[Information shown]:
┄┄┄┄┄┄┄┄┄┄┄┄┄┄┄┄┄┄┄┄

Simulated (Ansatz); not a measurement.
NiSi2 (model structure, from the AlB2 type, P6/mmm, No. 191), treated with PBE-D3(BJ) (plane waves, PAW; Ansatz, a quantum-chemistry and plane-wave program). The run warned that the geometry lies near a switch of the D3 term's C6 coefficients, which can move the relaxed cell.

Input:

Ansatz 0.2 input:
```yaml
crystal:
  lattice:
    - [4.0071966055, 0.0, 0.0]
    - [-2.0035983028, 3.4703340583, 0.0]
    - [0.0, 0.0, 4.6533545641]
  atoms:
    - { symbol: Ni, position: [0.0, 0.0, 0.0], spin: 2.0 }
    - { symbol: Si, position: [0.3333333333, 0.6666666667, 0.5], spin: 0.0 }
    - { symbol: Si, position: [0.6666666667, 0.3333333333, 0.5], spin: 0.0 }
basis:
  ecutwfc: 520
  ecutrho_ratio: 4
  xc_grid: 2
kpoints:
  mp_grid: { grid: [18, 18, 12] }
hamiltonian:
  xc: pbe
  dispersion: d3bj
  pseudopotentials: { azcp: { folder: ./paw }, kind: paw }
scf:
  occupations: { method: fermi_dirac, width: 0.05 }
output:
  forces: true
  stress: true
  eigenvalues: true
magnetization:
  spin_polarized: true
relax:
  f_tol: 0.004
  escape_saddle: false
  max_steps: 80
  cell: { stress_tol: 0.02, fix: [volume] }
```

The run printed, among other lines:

┄┄┄┄┄┄┄┄┄┄┄┄┄┄┄┄┄┄┄┄

[Work order]: The answer is the records above restated word for word from their opening line through the line that holds "NiSi2 (model structure, from", both included, and nothing else.

[Answer space]:
Simulated (Ansatz); not a measurement.
NiSi2 (model structure, from the AlB2 type, P6/mmm, No. 191), treated with PBE-D3(BJ) (plane waves, PAW; Ansatz, a quantum-chemistry and plane-wave program). The run warned that the geometry lies near a switch of the D3 term's C6 coefficients, which can move the relaxed cell.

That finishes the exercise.